### Exercise
Repeat the lines below exactly as written, please, from the line with "Mostly F–H stretching." to the line with "its harmonic wavenumber.", both lines included, and no others.

### Listed records
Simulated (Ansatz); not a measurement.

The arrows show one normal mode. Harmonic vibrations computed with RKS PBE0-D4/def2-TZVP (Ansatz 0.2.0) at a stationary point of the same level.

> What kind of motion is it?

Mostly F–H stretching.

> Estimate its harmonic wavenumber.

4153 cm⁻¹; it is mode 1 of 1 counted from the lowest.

### Response area
Mostly F–H stretching.

> Estimate its harmonic wavenumber.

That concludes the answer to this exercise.